---------- Supplied data ----------
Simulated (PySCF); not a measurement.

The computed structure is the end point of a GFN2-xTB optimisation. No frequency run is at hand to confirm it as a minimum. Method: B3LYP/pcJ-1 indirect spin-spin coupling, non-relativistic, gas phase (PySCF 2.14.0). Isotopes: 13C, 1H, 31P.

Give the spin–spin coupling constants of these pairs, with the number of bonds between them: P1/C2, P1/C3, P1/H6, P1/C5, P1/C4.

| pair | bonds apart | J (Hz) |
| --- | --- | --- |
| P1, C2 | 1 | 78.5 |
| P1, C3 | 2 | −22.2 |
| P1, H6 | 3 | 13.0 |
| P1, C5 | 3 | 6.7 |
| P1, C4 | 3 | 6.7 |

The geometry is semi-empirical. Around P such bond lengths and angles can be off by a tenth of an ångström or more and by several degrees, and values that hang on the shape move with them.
----------

*Required action*. In the entries above, find the line holding "H6 | 3 | 13.0 |" and the line holding "C4 | 3 | 6.7 |", then retype exactly those two lines and every line between them, and nothing else.

*Answer section*.
| P1, H6 | 3 | 13.0 |
| P1, C5 | 3 | 6.7 |
| P1, C4 | 3 | 6.7 |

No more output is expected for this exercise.